## WORK ORDER
Would you write out, word for word, each line of the records below from the top through the one holding "structure is relaxed?"?

·····
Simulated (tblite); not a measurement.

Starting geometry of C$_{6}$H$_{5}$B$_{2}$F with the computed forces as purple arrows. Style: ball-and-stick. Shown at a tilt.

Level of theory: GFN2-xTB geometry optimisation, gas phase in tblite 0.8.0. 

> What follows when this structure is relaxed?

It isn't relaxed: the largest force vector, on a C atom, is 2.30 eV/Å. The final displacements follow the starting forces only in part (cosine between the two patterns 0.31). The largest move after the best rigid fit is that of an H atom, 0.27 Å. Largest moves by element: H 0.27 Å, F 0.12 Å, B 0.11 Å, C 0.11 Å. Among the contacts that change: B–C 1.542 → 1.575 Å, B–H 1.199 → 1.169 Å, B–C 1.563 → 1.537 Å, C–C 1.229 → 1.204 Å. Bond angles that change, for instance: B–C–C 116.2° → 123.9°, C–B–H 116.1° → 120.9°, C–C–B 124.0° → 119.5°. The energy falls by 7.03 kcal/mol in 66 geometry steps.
·····

## WRITTEN ANSWER
Simulated (tblite); not a measurement.

Starting geometry of C$_{6}$H$_{5}$B$_{2}$F with the computed forces as purple arrows. Style: ball-and-stick. Shown at a tilt.

Level of theory: GFN2-xTB geometry optimisation, gas phase in tblite 0.8.0. 

> What follows when this structure is relaxed?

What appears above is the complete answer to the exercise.